**WORK TASK:** Please give back only the lines below from the one containing "Relaxing the slab**" to the one containing "The structure is", each repeated word for word, both ends included.

**EXTRACTED MATERIAL:**

********

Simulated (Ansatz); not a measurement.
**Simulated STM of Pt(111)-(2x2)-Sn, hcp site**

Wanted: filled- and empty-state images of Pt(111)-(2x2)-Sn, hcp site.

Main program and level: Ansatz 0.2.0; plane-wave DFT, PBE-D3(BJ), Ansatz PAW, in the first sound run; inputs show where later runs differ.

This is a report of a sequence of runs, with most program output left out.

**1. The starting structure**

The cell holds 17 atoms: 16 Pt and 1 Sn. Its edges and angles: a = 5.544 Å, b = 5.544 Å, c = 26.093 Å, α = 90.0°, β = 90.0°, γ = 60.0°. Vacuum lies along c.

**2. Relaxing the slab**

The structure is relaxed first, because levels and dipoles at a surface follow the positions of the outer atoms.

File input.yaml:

********

**EXPECTED ANSWER:**
**2. Relaxing the slab**

The structure is relaxed first, because levels and dipoles at a surface follow the positions of the outer atoms.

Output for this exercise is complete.